§ SUPPLIED INFORMATION:
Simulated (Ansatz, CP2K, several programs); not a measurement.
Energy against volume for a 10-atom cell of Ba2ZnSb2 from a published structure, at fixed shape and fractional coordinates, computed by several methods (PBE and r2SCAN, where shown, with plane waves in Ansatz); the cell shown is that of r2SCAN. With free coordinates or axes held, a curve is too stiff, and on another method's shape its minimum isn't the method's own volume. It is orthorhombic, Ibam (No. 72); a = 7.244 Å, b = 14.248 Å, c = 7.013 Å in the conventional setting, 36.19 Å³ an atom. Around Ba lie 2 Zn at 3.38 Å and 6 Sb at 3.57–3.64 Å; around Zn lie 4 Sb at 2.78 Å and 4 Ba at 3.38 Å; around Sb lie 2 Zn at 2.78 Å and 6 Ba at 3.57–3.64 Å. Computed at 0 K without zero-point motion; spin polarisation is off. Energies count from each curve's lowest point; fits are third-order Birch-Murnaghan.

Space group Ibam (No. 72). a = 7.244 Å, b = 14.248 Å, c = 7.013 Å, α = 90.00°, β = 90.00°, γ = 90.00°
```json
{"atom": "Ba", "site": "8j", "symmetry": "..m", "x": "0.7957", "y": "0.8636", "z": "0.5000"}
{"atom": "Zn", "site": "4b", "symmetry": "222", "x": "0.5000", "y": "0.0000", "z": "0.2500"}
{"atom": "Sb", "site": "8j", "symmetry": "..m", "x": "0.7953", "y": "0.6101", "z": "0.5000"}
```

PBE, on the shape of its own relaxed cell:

§ EXERCISE: The records above must be transcribed line for line, exactly.

§ WRITTEN SOLUTION:
Simulated (Ansatz, CP2K, several programs); not a measurement.
Energy against volume for a 10-atom cell of Ba2ZnSb2 from a published structure, at fixed shape and fractional coordinates, computed by several methods (PBE and r2SCAN, where shown, with plane waves in Ansatz); the cell shown is that of r2SCAN. With free coordinates or axes held, a curve is too stiff, and on another method's shape its minimum isn't the method's own volume. It is orthorhombic, Ibam (No. 72); a = 7.244 Å, b = 14.248 Å, c = 7.013 Å in the conventional setting, 36.19 Å³ an atom. Around Ba lie 2 Zn at 3.38 Å and 6 Sb at 3.57–3.64 Å; around Zn lie 4 Sb at 2.78 Å and 4 Ba at 3.38 Å; around Sb lie 2 Zn at 2.78 Å and 6 Ba at 3.57–3.64 Å. Computed at 0 K without zero-point motion; spin polarisation is off. Energies count from each curve's lowest point; fits are third-order Birch-Murnaghan.

Space group Ibam (No. 72). a = 7.244 Å, b = 14.248 Å, c = 7.013 Å, α = 90.00°, β = 90.00°, γ = 90.00°
```json
{"atom": "Ba", "site": "8j", "symmetry": "..m", "x": "0.7957", "y": "0.8636", "z": "0.5000"}
{"atom": "Zn", "site": "4b", "symmetry": "222", "x": "0.5000", "y": "0.0000", "z": "0.2500"}
{"atom": "Sb", "site": "8j", "symmetry": "..m", "x": "0.7953", "y": "0.6101", "z": "0.5000"}
```

PBE, on the shape of its own relaxed cell:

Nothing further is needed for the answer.